---*---
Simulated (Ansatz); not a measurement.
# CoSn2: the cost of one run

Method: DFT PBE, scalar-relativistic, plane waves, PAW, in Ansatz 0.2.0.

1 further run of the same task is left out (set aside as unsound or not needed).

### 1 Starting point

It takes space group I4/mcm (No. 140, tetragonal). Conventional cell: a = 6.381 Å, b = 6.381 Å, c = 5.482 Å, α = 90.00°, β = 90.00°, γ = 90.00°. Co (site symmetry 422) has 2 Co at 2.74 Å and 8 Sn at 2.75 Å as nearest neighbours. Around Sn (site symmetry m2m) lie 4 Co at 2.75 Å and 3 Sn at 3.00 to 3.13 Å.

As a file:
---*---

> REQUIREMENT:
Set down each line of the data precisely as it appears above.

> ANSWER SPACE:
Simulated (Ansatz); not a measurement.
# CoSn2: the cost of one run

Method: DFT PBE, scalar-relativistic, plane waves, PAW, in Ansatz 0.2.0.

1 further run of the same task is left out (set aside as unsound or not needed).

### 1 Starting point

It takes space group I4/mcm (No. 140, tetragonal). Conventional cell: a = 6.381 Å, b = 6.381 Å, c = 5.482 Å, α = 90.00°, β = 90.00°, γ = 90.00°. Co (site symmetry 422) has 2 Co at 2.74 Å and 8 Sn at 2.75 Å as nearest neighbours. Around Sn (site symmetry m2m) lie 4 Co at 2.75 Å and 3 Sn at 3.00 to 3.13 Å.

As a file:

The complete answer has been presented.